◆ Work task
After locating the line that contains "Solution. 4.6 s" in the data below, set down exactly that line and each one after it through the line that contains "Problem. And the", and nothing more.

--- Listed records Enclosed Below ---

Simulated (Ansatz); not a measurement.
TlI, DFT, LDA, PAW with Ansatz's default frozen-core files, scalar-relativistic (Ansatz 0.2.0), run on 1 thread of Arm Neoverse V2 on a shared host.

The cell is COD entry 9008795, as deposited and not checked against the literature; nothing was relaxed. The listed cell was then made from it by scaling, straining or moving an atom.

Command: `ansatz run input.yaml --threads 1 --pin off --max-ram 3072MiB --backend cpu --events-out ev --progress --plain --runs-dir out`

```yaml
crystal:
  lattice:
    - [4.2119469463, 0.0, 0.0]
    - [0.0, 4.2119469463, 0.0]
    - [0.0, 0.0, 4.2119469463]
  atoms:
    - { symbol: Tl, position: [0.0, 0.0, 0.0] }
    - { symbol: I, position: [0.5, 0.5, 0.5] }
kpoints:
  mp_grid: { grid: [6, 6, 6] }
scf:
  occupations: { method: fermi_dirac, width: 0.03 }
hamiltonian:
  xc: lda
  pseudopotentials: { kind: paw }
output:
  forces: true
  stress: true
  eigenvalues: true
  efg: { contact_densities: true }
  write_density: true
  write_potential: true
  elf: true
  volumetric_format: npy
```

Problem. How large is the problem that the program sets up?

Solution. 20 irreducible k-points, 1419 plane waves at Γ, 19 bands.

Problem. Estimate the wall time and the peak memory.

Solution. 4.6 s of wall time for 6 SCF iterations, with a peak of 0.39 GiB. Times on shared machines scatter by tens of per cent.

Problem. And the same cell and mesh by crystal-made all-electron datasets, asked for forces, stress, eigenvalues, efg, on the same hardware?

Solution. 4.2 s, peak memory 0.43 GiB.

--- End of Enclosed Listed records ---

◆ Exercise result
Solution. 4.6 s of wall time for 6 SCF iterations, with a peak of 0.39 GiB. Times on shared machines scatter by tens of per cent.

Problem. And the same cell and mesh by crystal-made all-electron datasets, asked for forces, stress, eigenvalues, efg, on the same hardware?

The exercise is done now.